Top of DATA PROVIDED
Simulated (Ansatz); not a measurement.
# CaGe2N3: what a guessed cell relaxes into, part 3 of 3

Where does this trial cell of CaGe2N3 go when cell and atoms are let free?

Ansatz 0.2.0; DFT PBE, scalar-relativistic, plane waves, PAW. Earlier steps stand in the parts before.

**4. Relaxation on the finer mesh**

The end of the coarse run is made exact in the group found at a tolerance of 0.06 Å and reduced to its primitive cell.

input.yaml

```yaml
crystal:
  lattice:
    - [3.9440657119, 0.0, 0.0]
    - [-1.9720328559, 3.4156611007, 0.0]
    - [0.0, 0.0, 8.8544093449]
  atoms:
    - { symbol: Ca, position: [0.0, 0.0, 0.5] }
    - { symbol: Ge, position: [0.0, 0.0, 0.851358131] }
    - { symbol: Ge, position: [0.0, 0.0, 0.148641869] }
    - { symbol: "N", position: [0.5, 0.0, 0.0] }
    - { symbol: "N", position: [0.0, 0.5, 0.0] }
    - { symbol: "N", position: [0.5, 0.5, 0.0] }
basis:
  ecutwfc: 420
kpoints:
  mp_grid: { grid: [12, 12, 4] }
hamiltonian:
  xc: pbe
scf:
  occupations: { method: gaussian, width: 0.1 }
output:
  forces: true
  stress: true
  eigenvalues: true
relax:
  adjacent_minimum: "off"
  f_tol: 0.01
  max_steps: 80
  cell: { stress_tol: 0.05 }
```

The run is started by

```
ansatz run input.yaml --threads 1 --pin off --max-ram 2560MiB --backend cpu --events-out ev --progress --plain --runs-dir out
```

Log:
Bottom of DATA PROVIDED

BRIEF:
Restate exactly the records above from their first line through the line that holds "Where does this", please, including both and leaving out all others.

EXERCISE RESPONSE:
Simulated (Ansatz); not a measurement.
# CaGe2N3: what a guessed cell relaxes into, part 3 of 3

Where does this trial cell of CaGe2N3 go when cell and atoms are let free?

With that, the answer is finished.